::: Recorded data
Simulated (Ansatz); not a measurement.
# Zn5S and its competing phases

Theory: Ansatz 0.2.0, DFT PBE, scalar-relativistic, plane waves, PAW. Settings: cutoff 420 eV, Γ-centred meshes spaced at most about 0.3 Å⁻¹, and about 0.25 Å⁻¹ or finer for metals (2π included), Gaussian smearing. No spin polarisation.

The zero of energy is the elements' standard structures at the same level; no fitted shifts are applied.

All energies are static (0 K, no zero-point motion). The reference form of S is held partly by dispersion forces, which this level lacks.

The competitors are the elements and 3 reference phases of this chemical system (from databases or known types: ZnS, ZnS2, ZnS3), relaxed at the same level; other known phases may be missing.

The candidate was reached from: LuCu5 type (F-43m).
::::::

*Work task:*
Precisely as given, transcribe all of the entries above.

*Written solution:*
Simulated (Ansatz); not a measurement.
# Zn5S and its competing phases

Theory: Ansatz 0.2.0, DFT PBE, scalar-relativistic, plane waves, PAW. Settings: cutoff 420 eV, Γ-centred meshes spaced at most about 0.3 Å⁻¹, and about 0.25 Å⁻¹ or finer for metals (2π included), Gaussian smearing. No spin polarisation.

The zero of energy is the elements' standard structures at the same level; no fitted shifts are applied.

All energies are static (0 K, no zero-point motion). The reference form of S is held partly by dispersion forces, which this level lacks.

The competitors are the elements and 3 reference phases of this chemical system (from databases or known types: ZnS, ZnS2, ZnS3), relaxed at the same level; other known phases may be missing.

The candidate was reached from: LuCu5 type (F-43m).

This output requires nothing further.